WORK ORDER. Down to the last line, set the entries down again exactly.

==== RECORDED DATA ====

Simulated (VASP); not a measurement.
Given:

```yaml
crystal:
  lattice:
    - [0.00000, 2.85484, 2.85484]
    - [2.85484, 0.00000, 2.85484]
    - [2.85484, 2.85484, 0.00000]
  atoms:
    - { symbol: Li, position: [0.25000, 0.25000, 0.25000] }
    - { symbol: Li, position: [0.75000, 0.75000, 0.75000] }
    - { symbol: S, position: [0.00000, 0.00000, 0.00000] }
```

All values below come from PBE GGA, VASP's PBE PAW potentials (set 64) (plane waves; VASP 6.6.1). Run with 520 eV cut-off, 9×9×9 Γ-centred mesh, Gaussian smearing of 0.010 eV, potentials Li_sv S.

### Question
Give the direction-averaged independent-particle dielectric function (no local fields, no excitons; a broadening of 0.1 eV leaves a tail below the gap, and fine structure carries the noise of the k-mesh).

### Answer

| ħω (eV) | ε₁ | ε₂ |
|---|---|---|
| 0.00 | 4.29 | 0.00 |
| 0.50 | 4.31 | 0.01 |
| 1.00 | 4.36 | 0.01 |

====

TASK RESPONSE.
Simulated (VASP); not a measurement.
Given:

```yaml
crystal:
  lattice:
    - [0.00000, 2.85484, 2.85484]
    - [2.85484, 0.00000, 2.85484]
    - [2.85484, 2.85484, 0.00000]
  atoms:
    - { symbol: Li, position: [0.25000, 0.25000, 0.25000] }
    - { symbol: Li, position: [0.75000, 0.75000, 0.75000] }
    - { symbol: S, position: [0.00000, 0.00000, 0.00000] }
```

All values below come from PBE GGA, VASP's PBE PAW potentials (set 64) (plane waves; VASP 6.6.1). Run with 520 eV cut-off, 9×9×9 Γ-centred mesh, Gaussian smearing of 0.010 eV, potentials Li_sv S.

### Question
Give the direction-averaged independent-particle dielectric function (no local fields, no excitons; a broadening of 0.1 eV leaves a tail below the gap, and fine structure carries the noise of the k-mesh).

### Answer

| ħω (eV) | ε₁ | ε₂ |
|---|---|---|
| 0.00 | 4.29 | 0.00 |
| 0.50 | 4.31 | 0.01 |
| 1.00 | 4.36 | 0.01 |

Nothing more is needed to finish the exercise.